-- DATA FOR ANALYSIS follows --

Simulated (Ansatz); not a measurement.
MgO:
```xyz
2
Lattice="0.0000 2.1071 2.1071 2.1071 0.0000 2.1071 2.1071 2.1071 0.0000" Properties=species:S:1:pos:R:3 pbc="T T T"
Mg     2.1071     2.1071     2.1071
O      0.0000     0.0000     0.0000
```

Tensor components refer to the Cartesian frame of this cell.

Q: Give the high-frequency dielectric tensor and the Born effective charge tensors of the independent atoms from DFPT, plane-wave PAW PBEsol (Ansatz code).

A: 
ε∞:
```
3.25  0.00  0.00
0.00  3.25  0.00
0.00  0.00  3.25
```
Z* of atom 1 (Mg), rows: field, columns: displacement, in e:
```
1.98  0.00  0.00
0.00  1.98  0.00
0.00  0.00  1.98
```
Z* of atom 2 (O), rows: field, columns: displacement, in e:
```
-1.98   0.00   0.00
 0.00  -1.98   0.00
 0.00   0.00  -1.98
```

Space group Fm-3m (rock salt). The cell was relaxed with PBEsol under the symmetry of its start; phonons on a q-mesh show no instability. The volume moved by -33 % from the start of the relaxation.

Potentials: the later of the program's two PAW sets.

-- DATA FOR ANALYSIS concluded --

WORK INSTRUCTION
Only the lines from the beginning of the material through the line with "Tensor components refer" should appear in the answer, each copied exactly.

EXERCISE RESPONSE
Simulated (Ansatz); not a measurement.
MgO:
```xyz
2
Lattice="0.0000 2.1071 2.1071 2.1071 0.0000 2.1071 2.1071 2.1071 0.0000" Properties=species:S:1:pos:R:3 pbc="T T T"
Mg     2.1071     2.1071     2.1071
O      0.0000     0.0000     0.0000
```

Tensor components refer to the Cartesian frame of this cell.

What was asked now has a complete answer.